- ACTION ITEM
Each entry that follows should be retyped in full and exactly.

- MATERIAL SUPPLIED
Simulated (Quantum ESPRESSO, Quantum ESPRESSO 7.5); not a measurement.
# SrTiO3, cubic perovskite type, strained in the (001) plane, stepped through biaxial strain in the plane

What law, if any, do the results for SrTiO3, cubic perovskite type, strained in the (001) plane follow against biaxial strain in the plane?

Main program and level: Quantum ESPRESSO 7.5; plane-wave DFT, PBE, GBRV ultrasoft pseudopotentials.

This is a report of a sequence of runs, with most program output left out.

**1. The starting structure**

- ANSWER BOX
Simulated (Quantum ESPRESSO, Quantum ESPRESSO 7.5); not a measurement.
# SrTiO3, cubic perovskite type, strained in the (001) plane, stepped through biaxial strain in the plane

What law, if any, do the results for SrTiO3, cubic perovskite type, strained in the (001) plane follow against biaxial strain in the plane?

Main program and level: Quantum ESPRESSO 7.5; plane-wave DFT, PBE, GBRV ultrasoft pseudopotentials.

This is a report of a sequence of runs, with most program output left out.

**1. The starting structure**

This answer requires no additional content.